▸ The data:
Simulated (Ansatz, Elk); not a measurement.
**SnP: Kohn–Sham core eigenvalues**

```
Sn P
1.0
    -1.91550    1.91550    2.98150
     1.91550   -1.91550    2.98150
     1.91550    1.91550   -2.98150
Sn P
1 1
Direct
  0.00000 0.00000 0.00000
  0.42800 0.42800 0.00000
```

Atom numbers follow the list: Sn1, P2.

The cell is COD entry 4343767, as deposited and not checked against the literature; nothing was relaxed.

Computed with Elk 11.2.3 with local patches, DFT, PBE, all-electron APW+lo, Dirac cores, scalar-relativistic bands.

▸ Exercise:
Write out each entry again, word for word.

▸ Task result:
Simulated (Ansatz, Elk); not a measurement.
**SnP: Kohn–Sham core eigenvalues**

```
Sn P
1.0
    -1.91550    1.91550    2.98150
     1.91550   -1.91550    2.98150
     1.91550    1.91550   -2.98150
Sn P
1 1
Direct
  0.00000 0.00000 0.00000
  0.42800 0.42800 0.00000
```

Atom numbers follow the list: Sn1, P2.

The cell is COD entry 4343767, as deposited and not checked against the literature; nothing was relaxed.

Computed with Elk 11.2.3 with local patches, DFT, PBE, all-electron APW+lo, Dirac cores, scalar-relativistic bands.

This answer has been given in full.